○ ○ ○ ○ ○ ○ ○

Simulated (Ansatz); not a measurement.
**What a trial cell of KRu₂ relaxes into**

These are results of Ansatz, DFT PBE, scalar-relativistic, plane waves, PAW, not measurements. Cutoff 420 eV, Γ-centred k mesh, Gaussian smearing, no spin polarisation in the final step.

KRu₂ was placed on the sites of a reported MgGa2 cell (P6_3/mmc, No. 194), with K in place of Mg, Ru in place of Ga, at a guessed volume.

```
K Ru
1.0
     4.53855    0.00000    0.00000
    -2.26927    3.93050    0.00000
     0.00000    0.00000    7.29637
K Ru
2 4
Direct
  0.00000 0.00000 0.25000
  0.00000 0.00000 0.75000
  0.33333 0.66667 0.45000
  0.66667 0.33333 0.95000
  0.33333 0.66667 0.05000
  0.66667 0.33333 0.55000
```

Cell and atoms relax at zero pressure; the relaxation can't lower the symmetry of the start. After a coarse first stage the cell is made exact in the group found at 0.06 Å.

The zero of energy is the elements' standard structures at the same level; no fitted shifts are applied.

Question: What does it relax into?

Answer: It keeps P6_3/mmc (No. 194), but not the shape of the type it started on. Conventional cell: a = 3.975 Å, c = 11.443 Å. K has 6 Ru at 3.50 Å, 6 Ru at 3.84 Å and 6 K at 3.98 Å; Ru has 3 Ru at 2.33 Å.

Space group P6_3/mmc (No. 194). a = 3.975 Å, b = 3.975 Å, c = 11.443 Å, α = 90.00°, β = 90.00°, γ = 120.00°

○ ○ ○ ○ ○ ○ ○

Exercise: Everything from the first line of the records through the line holding "These are results" is to be transcribed exactly; leave out all other lines.

Expected answer:
Simulated (Ansatz); not a measurement.
**What a trial cell of KRu₂ relaxes into**

These are results of Ansatz, DFT PBE, scalar-relativistic, plane waves, PAW, not measurements. Cutoff 420 eV, Γ-centred k mesh, Gaussian smearing, no spin polarisation in the final step.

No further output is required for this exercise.